Below are entries; print them exactly from the first line through the one containing "Classical Langevin dynamics".

───── Entries shown ─────

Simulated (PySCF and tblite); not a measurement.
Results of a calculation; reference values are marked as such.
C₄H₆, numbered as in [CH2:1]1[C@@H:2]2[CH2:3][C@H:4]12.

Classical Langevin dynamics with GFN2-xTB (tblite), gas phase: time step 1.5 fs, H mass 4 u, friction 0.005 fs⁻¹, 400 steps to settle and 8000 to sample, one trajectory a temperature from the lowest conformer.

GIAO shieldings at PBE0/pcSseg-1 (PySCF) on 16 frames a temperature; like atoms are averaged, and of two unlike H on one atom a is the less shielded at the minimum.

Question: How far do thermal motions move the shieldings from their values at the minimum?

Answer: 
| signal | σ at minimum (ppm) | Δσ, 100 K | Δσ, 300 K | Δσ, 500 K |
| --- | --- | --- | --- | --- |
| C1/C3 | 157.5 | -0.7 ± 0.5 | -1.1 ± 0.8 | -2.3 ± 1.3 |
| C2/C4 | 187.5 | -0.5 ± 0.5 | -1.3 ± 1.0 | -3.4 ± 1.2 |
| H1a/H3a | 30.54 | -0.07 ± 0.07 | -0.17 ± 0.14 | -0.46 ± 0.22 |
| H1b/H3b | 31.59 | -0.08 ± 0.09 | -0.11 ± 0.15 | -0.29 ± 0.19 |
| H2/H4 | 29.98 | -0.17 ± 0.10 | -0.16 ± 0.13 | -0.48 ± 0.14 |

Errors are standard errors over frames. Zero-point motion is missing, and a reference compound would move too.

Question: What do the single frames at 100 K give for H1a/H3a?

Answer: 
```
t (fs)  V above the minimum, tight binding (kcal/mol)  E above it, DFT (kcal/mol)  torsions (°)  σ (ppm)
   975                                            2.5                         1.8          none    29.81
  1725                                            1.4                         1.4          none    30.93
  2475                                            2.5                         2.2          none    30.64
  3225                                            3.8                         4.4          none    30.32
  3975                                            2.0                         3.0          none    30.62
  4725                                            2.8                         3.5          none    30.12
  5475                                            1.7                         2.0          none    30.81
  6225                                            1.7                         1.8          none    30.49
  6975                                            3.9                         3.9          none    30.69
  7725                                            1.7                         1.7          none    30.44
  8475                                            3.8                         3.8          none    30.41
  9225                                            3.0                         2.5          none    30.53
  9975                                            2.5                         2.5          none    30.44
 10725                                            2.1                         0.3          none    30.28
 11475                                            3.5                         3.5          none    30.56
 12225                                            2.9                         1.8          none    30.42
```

─────

> **Reply**
Simulated (PySCF and tblite); not a measurement.
Results of a calculation; reference values are marked as such.
C₄H₆, numbered as in [CH2:1]1[C@@H:2]2[CH2:3][C@H:4]12.

Classical Langevin dynamics with GFN2-xTB (tblite), gas phase: time step 1.5 fs, H mass 4 u, friction 0.005 fs⁻¹, 400 steps to settle and 8000 to sample, one trajectory a temperature from the lowest conformer.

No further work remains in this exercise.